──────── DATA RECORDS
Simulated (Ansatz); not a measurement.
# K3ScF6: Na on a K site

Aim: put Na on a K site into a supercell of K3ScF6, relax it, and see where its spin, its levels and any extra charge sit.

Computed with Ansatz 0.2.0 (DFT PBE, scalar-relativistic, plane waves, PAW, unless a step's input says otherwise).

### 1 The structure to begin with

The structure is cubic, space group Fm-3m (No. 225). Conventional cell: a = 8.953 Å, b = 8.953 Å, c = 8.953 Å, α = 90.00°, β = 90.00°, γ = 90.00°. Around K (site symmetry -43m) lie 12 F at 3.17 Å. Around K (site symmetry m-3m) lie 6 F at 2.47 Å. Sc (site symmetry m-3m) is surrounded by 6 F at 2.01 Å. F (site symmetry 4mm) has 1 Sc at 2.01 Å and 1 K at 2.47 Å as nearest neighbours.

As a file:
────────────────

◆ ACTIVITY:
Each line from the first line of the listing through the line containing "The structure is" must be set down exactly; no other line belongs in the answer.

◆ RESULT:
Simulated (Ansatz); not a measurement.
# K3ScF6: Na on a K site

Aim: put Na on a K site into a supercell of K3ScF6, relax it, and see where its spin, its levels and any extra charge sit.

Computed with Ansatz 0.2.0 (DFT PBE, scalar-relativistic, plane waves, PAW, unless a step's input says otherwise).

### 1 The structure to begin with

The structure is cubic, space group Fm-3m (No. 225). Conventional cell: a = 8.953 Å, b = 8.953 Å, c = 8.953 Å, α = 90.00°, β = 90.00°, γ = 90.00°. Around K (site symmetry -43m) lie 12 F at 3.17 Å. Around K (site symmetry m-3m) lie 6 F at 2.47 Å. Sc (site symmetry m-3m) is surrounded by 6 F at 2.01 Å. F (site symmetry 4mm) has 1 Sc at 2.01 Å and 1 K at 2.47 Å as nearest neighbours.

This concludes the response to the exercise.